__THE DATA__
-*-*-

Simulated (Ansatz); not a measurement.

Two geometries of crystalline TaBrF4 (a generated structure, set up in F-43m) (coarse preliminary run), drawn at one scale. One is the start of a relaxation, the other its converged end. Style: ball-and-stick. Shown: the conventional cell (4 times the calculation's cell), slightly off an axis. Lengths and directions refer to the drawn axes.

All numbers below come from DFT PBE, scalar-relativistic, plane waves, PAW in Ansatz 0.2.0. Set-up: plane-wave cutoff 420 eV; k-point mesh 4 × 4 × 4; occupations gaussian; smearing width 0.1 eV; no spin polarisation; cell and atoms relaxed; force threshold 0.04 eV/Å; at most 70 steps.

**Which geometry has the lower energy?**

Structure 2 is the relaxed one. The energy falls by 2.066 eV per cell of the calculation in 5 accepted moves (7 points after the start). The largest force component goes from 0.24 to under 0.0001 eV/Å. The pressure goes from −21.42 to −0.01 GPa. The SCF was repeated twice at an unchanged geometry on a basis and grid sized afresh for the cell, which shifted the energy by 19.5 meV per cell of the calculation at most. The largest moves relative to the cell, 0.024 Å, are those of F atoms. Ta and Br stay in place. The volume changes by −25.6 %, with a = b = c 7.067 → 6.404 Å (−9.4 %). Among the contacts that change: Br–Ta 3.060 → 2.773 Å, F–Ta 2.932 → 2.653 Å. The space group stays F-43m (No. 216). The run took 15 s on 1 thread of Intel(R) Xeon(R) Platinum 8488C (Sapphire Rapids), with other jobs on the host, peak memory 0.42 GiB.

-*-*-

__WORK ITEM__
Copy every record shown above, exactly and completely.

__WRITTEN RESPONSE__
Simulated (Ansatz); not a measurement.

Two geometries of crystalline TaBrF4 (a generated structure, set up in F-43m) (coarse preliminary run), drawn at one scale. One is the start of a relaxation, the other its converged end. Style: ball-and-stick. Shown: the conventional cell (4 times the calculation's cell), slightly off an axis. Lengths and directions refer to the drawn axes.

All numbers below come from DFT PBE, scalar-relativistic, plane waves, PAW in Ansatz 0.2.0. Set-up: plane-wave cutoff 420 eV; k-point mesh 4 × 4 × 4; occupations gaussian; smearing width 0.1 eV; no spin polarisation; cell and atoms relaxed; force threshold 0.04 eV/Å; at most 70 steps.

**Which geometry has the lower energy?**

Structure 2 is the relaxed one. The energy falls by 2.066 eV per cell of the calculation in 5 accepted moves (7 points after the start). The largest force component goes from 0.24 to under 0.0001 eV/Å. The pressure goes from −21.42 to −0.01 GPa. The SCF was repeated twice at an unchanged geometry on a basis and grid sized afresh for the cell, which shifted the energy by 19.5 meV per cell of the calculation at most. The largest moves relative to the cell, 0.024 Å, are those of F atoms. Ta and Br stay in place. The volume changes by −25.6 %, with a = b = c 7.067 → 6.404 Å (−9.4 %). Among the contacts that change: Br–Ta 3.060 → 2.773 Å, F–Ta 2.932 → 2.653 Å. The space group stays F-43m (No. 216). The run took 15 s on 1 thread of Intel(R) Xeon(R) Platinum 8488C (Sapphire Rapids), with other jobs on the host, peak memory 0.42 GiB.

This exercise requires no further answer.